......

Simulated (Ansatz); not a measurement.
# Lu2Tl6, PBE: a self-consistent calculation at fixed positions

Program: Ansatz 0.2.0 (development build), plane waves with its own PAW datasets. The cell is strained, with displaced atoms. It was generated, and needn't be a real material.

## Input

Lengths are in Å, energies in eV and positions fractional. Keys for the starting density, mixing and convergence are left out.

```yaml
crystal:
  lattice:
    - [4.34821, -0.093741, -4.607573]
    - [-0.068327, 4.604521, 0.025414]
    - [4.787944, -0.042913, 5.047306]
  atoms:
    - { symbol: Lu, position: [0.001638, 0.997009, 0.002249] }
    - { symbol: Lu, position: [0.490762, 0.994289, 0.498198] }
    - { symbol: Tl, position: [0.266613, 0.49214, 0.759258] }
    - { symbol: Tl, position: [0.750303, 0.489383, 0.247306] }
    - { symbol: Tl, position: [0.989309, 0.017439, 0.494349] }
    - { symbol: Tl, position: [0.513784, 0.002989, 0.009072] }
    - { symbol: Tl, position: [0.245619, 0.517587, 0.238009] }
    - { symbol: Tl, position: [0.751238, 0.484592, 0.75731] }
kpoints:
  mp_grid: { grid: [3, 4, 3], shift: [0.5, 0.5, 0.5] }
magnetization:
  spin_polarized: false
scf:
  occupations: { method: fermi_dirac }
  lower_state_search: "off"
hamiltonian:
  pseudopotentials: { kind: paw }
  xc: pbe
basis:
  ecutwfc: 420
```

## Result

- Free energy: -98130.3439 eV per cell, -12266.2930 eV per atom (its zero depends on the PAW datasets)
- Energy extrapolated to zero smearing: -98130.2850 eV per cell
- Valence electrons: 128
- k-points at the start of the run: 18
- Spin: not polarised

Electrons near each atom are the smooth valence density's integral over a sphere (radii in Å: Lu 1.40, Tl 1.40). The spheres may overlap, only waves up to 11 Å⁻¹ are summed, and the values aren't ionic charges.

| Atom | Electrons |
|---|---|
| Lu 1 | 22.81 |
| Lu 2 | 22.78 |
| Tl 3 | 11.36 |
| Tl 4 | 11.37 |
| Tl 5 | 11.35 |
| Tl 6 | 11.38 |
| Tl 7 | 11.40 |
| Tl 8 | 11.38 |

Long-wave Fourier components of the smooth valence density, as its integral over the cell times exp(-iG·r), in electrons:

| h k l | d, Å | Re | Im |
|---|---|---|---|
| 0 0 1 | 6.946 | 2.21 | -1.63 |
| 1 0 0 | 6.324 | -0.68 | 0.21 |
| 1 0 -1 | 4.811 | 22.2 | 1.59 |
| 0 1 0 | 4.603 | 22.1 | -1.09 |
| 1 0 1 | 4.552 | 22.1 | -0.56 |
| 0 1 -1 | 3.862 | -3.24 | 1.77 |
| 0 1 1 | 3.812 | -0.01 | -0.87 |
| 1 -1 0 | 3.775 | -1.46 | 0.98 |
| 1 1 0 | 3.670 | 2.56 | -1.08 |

......

EXERCISE
An exact copy of the lines above, from the one containing "6 | 11.38 |" through the one containing "22.2 | 1.59 |", is the whole of the answer.

SOLUTION
| Tl 6 | 11.38 |
| Tl 7 | 11.40 |
| Tl 8 | 11.38 |

Long-wave Fourier components of the smooth valence density, as its integral over the cell times exp(-iG·r), in electrons:

| h k l | d, Å | Re | Im |
|---|---|---|---|
| 0 0 1 | 6.946 | 2.21 | -1.63 |
| 1 0 0 | 6.324 | -0.68 | 0.21 |
| 1 0 -1 | 4.811 | 22.2 | 1.59 |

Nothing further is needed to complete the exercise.